## [DATA SECTION]
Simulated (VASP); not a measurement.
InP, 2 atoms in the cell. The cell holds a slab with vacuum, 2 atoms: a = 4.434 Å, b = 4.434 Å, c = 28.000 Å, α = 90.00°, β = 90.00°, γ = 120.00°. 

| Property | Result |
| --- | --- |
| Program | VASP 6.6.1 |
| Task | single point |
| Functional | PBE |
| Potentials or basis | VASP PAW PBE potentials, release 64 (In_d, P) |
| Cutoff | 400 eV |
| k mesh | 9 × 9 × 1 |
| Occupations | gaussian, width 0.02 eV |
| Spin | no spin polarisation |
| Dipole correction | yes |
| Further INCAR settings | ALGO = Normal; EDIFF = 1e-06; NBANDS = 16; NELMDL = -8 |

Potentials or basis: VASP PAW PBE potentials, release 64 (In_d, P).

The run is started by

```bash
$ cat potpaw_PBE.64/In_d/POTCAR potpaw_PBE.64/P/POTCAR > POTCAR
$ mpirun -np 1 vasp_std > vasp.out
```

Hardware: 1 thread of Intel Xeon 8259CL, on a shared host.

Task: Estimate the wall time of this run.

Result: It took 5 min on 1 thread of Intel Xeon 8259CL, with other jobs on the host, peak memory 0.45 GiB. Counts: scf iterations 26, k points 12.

## [EXERCISE]
Word for word, restate the lines above from the line containing "Functional | PBE |" through the line containing "Task: Estimate the wall time of this run.", with both included and nothing else.

## [EXERCISE SOLUTION]
| Functional | PBE |
| Potentials or basis | VASP PAW PBE potentials, release 64 (In_d, P) |
| Cutoff | 400 eV |
| k mesh | 9 × 9 × 1 |
| Occupations | gaussian, width 0.02 eV |
| Spin | no spin polarisation |
| Dipole correction | yes |
| Further INCAR settings | ALGO = Normal; EDIFF = 1e-06; NBANDS = 16; NELMDL = -8 |

Potentials or basis: VASP PAW PBE potentials, release 64 (In_d, P).

The run is started by

```bash
$ cat potpaw_PBE.64/In_d/POTCAR potpaw_PBE.64/P/POTCAR > POTCAR
$ mpirun -np 1 vasp_std > vasp.out
```

Hardware: 1 thread of Intel Xeon 8259CL, on a shared host.

Task: Estimate the wall time of this run.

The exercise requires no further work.